Please print the records below word for word.

*** Opening Data for review ***
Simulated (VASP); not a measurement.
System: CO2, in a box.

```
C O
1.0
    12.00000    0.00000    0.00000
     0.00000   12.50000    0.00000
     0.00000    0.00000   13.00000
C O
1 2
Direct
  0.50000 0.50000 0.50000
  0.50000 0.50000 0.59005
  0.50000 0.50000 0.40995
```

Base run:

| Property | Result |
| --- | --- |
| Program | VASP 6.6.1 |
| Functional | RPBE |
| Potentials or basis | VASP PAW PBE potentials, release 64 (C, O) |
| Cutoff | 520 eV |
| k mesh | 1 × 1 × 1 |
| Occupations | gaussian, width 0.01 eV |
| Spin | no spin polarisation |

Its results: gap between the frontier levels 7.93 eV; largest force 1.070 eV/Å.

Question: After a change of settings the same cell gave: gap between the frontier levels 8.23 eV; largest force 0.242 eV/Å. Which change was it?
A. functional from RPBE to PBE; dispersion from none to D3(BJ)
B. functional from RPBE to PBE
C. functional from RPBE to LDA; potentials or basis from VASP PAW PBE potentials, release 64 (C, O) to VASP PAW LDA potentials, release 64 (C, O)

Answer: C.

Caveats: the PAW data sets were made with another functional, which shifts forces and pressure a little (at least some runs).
*** Closing Data for review ***

## Exercise result
Simulated (VASP); not a measurement.
System: CO2, in a box.

```
C O
1.0
    12.00000    0.00000    0.00000
     0.00000   12.50000    0.00000
     0.00000    0.00000   13.00000
C O
1 2
Direct
  0.50000 0.50000 0.50000
  0.50000 0.50000 0.59005
  0.50000 0.50000 0.40995
```

Base run:

| Property | Result |
| --- | --- |
| Program | VASP 6.6.1 |
| Functional | RPBE |
| Potentials or basis | VASP PAW PBE potentials, release 64 (C, O) |
| Cutoff | 520 eV |
| k mesh | 1 × 1 × 1 |
| Occupations | gaussian, width 0.01 eV |
| Spin | no spin polarisation |

Its results: gap between the frontier levels 7.93 eV; largest force 1.070 eV/Å.

Question: After a change of settings the same cell gave: gap between the frontier levels 8.23 eV; largest force 0.242 eV/Å. Which change was it?
A. functional from RPBE to PBE; dispersion from none to D3(BJ)
B. functional from RPBE to PBE
C. functional from RPBE to LDA; potentials or basis from VASP PAW PBE potentials, release 64 (C, O) to VASP PAW LDA potentials, release 64 (C, O)

Answer: C.

Caveats: the PAW data sets were made with another functional, which shifts forces and pressure a little (at least some runs).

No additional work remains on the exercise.